= Beginning of Section =

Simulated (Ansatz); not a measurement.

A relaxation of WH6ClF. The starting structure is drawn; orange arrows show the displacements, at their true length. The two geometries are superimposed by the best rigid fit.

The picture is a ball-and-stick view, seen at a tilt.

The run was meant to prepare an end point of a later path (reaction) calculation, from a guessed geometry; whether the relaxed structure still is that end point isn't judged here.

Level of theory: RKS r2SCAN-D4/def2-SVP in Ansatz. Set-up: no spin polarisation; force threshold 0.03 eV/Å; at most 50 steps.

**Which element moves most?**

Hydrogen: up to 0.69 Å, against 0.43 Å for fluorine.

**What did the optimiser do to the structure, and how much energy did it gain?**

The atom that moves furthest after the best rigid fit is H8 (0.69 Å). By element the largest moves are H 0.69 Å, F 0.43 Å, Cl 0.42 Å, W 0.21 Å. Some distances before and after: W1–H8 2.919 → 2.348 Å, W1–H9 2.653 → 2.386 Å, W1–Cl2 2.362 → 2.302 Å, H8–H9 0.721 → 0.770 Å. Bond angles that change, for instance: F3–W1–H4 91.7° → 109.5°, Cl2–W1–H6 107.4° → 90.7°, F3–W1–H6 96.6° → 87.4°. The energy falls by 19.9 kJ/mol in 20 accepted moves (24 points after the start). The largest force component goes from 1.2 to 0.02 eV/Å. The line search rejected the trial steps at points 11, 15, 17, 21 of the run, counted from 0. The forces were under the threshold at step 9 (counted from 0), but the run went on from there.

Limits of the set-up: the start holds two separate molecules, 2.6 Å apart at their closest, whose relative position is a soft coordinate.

= End of Section =

▶ _Activity_: The lines running from the start of the data through the one that contains "The picture is" should be reproduced exactly, and only those.

▶ _Answer space_:
Simulated (Ansatz); not a measurement.

A relaxation of WH6ClF. The starting structure is drawn; orange arrows show the displacements, at their true length. The two geometries are superimposed by the best rigid fit.

The picture is a ball-and-stick view, seen at a tilt.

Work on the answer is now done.